» **Extracted records**
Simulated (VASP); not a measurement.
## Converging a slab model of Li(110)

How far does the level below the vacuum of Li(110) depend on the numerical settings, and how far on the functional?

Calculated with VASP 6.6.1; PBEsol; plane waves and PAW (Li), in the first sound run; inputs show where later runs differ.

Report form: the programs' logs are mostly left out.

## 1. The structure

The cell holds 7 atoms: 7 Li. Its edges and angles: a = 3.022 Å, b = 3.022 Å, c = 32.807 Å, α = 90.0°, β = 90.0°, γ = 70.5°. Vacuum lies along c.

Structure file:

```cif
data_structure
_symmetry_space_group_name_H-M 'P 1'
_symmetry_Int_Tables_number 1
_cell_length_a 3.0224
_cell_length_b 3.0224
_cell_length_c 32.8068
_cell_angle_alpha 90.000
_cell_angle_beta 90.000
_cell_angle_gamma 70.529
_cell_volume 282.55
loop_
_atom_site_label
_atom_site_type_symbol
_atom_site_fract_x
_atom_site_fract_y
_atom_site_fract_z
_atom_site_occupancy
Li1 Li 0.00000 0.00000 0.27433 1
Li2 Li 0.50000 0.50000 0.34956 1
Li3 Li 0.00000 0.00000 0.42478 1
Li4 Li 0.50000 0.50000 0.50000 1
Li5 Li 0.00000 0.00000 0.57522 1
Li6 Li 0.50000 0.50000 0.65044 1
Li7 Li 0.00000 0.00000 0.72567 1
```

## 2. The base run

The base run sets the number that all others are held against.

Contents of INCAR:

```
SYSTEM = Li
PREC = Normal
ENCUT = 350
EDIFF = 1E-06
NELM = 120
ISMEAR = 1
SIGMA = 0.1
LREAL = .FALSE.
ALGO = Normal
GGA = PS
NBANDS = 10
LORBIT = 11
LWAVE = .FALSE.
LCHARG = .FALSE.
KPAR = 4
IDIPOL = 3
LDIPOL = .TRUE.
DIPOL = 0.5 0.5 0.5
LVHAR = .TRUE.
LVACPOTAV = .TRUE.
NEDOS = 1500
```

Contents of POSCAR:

» **Requirement**
Only the lines from the start of the material through the line bearing "How far does" are needed, restated exactly, with both end lines included.

» **Written solution**
Simulated (VASP); not a measurement.
## Converging a slab model of Li(110)

How far does the level below the vacuum of Li(110) depend on the numerical settings, and how far on the functional?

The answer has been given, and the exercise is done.